☆ ☆ ☆ ☆

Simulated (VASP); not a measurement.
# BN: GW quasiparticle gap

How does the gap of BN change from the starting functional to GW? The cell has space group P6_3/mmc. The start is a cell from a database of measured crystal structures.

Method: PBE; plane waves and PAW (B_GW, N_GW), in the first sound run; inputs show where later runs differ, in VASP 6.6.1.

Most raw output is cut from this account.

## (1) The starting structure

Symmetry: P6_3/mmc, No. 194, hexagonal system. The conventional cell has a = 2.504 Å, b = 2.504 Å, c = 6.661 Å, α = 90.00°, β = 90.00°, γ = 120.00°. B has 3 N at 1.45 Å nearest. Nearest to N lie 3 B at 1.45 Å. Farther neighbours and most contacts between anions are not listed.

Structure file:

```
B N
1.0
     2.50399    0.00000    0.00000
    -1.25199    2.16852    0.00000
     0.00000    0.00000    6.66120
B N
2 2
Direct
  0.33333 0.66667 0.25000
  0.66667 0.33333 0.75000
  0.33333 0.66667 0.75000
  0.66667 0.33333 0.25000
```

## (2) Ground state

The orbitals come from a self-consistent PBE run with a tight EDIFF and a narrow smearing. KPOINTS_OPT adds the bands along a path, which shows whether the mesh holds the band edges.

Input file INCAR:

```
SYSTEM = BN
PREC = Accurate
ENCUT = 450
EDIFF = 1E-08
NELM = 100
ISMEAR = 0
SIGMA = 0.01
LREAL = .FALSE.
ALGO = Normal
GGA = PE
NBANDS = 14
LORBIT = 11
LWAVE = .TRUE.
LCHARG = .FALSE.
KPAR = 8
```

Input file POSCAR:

☆ ☆ ☆ ☆

Brief: The records above should be repeated word for word.

Exercise solution:
Simulated (VASP); not a measurement.
# BN: GW quasiparticle gap

How does the gap of BN change from the starting functional to GW? The cell has space group P6_3/mmc. The start is a cell from a database of measured crystal structures.

Method: PBE; plane waves and PAW (B_GW, N_GW), in the first sound run; inputs show where later runs differ, in VASP 6.6.1.

Most raw output is cut from this account.

## (1) The starting structure

Symmetry: P6_3/mmc, No. 194, hexagonal system. The conventional cell has a = 2.504 Å, b = 2.504 Å, c = 6.661 Å, α = 90.00°, β = 90.00°, γ = 120.00°. B has 3 N at 1.45 Å nearest. Nearest to N lie 3 B at 1.45 Å. Farther neighbours and most contacts between anions are not listed.

Structure file:

```
B N
1.0
     2.50399    0.00000    0.00000
    -1.25199    2.16852    0.00000
     0.00000    0.00000    6.66120
B N
2 2
Direct
  0.33333 0.66667 0.25000
  0.66667 0.33333 0.75000
  0.33333 0.66667 0.75000
  0.66667 0.33333 0.25000
```

## (2) Ground state

The orbitals come from a self-consistent PBE run with a tight EDIFF and a narrow smearing. KPOINTS_OPT adds the bands along a path, which shows whether the mesh holds the band edges.

Input file INCAR:

```
SYSTEM = BN
PREC = Accurate
ENCUT = 450
EDIFF = 1E-08
NELM = 100
ISMEAR = 0
SIGMA = 0.01
LREAL = .FALSE.
ALGO = Normal
GGA = PE
NBANDS = 14
LORBIT = 11
LWAVE = .TRUE.
LCHARG = .FALSE.
KPAR = 8
```

Input file POSCAR:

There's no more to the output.